> **WORK ORDER**: After locating the line that contains "and its effect**" in the records below, write out exactly that line and each line after it through the one that contains "Hardware: 1 CPU thread, shared host.", and nothing else.

> **ENTRIES SUPPLIED**:
········

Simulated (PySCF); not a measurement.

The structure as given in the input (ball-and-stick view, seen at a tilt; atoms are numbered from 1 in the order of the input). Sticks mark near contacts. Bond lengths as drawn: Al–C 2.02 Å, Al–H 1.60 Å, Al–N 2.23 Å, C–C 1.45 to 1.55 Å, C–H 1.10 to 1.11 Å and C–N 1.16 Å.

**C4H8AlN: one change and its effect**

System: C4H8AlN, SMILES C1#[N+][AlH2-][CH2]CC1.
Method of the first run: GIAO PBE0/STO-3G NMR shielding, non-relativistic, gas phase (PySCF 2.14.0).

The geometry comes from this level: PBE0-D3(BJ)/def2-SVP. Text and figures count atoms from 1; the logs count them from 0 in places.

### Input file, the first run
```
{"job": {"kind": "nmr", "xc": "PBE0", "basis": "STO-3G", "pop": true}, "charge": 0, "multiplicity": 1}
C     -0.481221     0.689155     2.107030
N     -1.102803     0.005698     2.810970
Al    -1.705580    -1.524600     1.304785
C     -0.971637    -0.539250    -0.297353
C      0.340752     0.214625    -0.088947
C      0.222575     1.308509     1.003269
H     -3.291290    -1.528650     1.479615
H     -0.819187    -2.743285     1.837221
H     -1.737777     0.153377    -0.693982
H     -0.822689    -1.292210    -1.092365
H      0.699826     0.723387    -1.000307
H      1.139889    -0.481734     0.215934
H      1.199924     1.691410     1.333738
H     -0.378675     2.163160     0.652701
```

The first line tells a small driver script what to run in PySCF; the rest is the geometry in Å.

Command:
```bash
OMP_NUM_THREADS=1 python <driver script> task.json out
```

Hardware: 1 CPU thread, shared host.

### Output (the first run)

········

> **TASK ANSWER**:
**C4H8AlN: one change and its effect**

System: C4H8AlN, SMILES C1#[N+][AlH2-][CH2]CC1.
Method of the first run: GIAO PBE0/STO-3G NMR shielding, non-relativistic, gas phase (PySCF 2.14.0).

The geometry comes from this level: PBE0-D3(BJ)/def2-SVP. Text and figures count atoms from 1; the logs count them from 0 in places.

### Input file, the first run
```
{"job": {"kind": "nmr", "xc": "PBE0", "basis": "STO-3G", "pop": true}, "charge": 0, "multiplicity": 1}
C     -0.481221     0.689155     2.107030
N     -1.102803     0.005698     2.810970
Al    -1.705580    -1.524600     1.304785
C     -0.971637    -0.539250    -0.297353
C      0.340752     0.214625    -0.088947
C      0.222575     1.308509     1.003269
H     -3.291290    -1.528650     1.479615
H     -0.819187    -2.743285     1.837221
H     -1.737777     0.153377    -0.693982
H     -0.822689    -1.292210    -1.092365
H      0.699826     0.723387    -1.000307
H      1.139889    -0.481734     0.215934
H      1.199924     1.691410     1.333738
H     -0.378675     2.163160     0.652701
```

The first line tells a small driver script what to run in PySCF; the rest is the geometry in Å.

Command:
```bash
OMP_NUM_THREADS=1 python <driver script> task.json out
```

Hardware: 1 CPU thread, shared host.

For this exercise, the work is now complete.